━━ ENTRIES PROVIDED ━━

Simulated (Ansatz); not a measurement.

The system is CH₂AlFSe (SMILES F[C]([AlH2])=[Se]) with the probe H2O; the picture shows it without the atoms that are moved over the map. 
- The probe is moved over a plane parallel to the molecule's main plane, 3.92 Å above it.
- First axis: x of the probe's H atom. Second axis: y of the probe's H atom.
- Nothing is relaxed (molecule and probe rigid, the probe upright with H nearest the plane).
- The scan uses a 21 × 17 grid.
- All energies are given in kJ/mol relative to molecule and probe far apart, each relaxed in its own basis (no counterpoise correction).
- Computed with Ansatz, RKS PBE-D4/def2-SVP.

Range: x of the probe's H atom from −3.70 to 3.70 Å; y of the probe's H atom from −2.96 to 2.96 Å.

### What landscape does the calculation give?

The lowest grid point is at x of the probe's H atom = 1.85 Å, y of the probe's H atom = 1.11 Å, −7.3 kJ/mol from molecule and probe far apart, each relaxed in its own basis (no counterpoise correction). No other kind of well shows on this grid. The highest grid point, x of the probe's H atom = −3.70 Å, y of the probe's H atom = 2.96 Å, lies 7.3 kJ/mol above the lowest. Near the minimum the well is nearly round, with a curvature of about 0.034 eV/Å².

━━━

What the task asks for is a word-for-word repeat of the lines above, from the first through the one containing "### What landscape does the calculation give?".

Simulated (Ansatz); not a measurement.

The system is CH₂AlFSe (SMILES F[C]([AlH2])=[Se]) with the probe H2O; the picture shows it without the atoms that are moved over the map. 
- The probe is moved over a plane parallel to the molecule's main plane, 3.92 Å above it.
- First axis: x of the probe's H atom. Second axis: y of the probe's H atom.
- Nothing is relaxed (molecule and probe rigid, the probe upright with H nearest the plane).
- The scan uses a 21 × 17 grid.
- All energies are given in kJ/mol relative to molecule and probe far apart, each relaxed in its own basis (no counterpoise correction).
- Computed with Ansatz, RKS PBE-D4/def2-SVP.

Range: x of the probe's H atom from −3.70 to 3.70 Å; y of the probe's H atom from −2.96 to 2.96 Å.

### What landscape does the calculation give?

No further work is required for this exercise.